───── Material shown ─────
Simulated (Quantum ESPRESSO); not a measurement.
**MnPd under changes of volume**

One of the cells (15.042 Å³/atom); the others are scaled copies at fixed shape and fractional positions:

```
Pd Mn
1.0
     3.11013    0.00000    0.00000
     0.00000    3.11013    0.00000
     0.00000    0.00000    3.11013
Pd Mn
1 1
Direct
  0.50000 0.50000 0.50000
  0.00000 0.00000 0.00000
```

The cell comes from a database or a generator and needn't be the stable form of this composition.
─────

# Work order
Copy all of the material word for word.

# Solution
Simulated (Quantum ESPRESSO); not a measurement.
**MnPd under changes of volume**

One of the cells (15.042 Å³/atom); the others are scaled copies at fixed shape and fractional positions:

```
Pd Mn
1.0
     3.11013    0.00000    0.00000
     0.00000    3.11013    0.00000
     0.00000    0.00000    3.11013
Pd Mn
1 1
Direct
  0.50000 0.50000 0.50000
  0.00000 0.00000 0.00000
```

The cell comes from a database or a generator and needn't be the stable form of this composition.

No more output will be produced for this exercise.